--- Data section ---
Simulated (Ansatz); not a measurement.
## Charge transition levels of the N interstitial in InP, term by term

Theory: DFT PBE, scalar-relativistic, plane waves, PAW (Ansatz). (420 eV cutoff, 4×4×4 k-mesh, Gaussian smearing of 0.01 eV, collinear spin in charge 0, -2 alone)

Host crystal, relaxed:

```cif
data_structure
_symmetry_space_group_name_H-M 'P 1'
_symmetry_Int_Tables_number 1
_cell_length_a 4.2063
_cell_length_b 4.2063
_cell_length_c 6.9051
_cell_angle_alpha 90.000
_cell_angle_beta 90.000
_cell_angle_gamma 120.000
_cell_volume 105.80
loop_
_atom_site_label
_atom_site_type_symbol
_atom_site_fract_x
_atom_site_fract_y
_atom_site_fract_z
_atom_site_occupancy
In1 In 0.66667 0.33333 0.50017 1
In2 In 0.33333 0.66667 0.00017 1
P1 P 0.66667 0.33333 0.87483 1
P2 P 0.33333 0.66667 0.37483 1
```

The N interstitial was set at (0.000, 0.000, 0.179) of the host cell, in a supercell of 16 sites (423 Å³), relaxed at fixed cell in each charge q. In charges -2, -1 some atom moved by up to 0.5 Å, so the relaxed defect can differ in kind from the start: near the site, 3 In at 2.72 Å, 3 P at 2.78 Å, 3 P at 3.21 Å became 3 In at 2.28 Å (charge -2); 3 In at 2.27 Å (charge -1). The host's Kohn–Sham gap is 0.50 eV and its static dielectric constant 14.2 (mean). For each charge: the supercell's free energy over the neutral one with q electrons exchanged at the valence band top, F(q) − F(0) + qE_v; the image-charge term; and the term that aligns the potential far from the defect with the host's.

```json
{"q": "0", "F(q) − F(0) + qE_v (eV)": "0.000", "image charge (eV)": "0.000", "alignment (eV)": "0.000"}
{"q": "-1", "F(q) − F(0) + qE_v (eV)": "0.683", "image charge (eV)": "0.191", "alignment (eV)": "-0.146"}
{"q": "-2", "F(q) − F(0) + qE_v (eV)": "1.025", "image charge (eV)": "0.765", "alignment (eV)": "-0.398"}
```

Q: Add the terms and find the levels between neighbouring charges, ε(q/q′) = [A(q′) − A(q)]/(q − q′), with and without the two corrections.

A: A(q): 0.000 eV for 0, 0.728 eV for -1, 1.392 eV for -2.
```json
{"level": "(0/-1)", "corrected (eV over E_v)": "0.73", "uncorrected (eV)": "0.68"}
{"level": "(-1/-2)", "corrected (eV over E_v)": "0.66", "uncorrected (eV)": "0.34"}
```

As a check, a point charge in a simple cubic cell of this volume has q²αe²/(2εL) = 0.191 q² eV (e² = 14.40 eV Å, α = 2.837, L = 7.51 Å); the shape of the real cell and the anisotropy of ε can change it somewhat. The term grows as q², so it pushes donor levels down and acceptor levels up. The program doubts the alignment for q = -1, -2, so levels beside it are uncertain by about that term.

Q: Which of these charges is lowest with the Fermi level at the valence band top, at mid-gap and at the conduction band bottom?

--- Work order ---
Only the lines above from the line containing "The N interstitial was" through the line containing "As a check, a" should be retyped, exactly and with both ends included.

--- Problem solution ---
The N interstitial was set at (0.000, 0.000, 0.179) of the host cell, in a supercell of 16 sites (423 Å³), relaxed at fixed cell in each charge q. In charges -2, -1 some atom moved by up to 0.5 Å, so the relaxed defect can differ in kind from the start: near the site, 3 In at 2.72 Å, 3 P at 2.78 Å, 3 P at 3.21 Å became 3 In at 2.28 Å (charge -2); 3 In at 2.27 Å (charge -1). The host's Kohn–Sham gap is 0.50 eV and its static dielectric constant 14.2 (mean). For each charge: the supercell's free energy over the neutral one with q electrons exchanged at the valence band top, F(q) − F(0) + qE_v; the image-charge term; and the term that aligns the potential far from the defect with the host's.

```json
{"q": "0", "F(q) − F(0) + qE_v (eV)": "0.000", "image charge (eV)": "0.000", "alignment (eV)": "0.000"}
{"q": "-1", "F(q) − F(0) + qE_v (eV)": "0.683", "image charge (eV)": "0.191", "alignment (eV)": "-0.146"}
{"q": "-2", "F(q) − F(0) + qE_v (eV)": "1.025", "image charge (eV)": "0.765", "alignment (eV)": "-0.398"}
```

Q: Add the terms and find the levels between neighbouring charges, ε(q/q′) = [A(q′) − A(q)]/(q − q′), with and without the two corrections.

A: A(q): 0.000 eV for 0, 0.728 eV for -1, 1.392 eV for -2.
```json
{"level": "(0/-1)", "corrected (eV over E_v)": "0.73", "uncorrected (eV)": "0.68"}
{"level": "(-1/-2)", "corrected (eV over E_v)": "0.66", "uncorrected (eV)": "0.34"}
```

As a check, a point charge in a simple cubic cell of this volume has q²αe²/(2εL) = 0.191 q² eV (e² = 14.40 eV Å, α = 2.837, L = 7.51 Å); the shape of the real cell and the anisotropy of ε can change it somewhat. The term grows as q², so it pushes donor levels down and acceptor levels up. The program doubts the alignment for q = -1, -2, so levels beside it are uncertain by about that term.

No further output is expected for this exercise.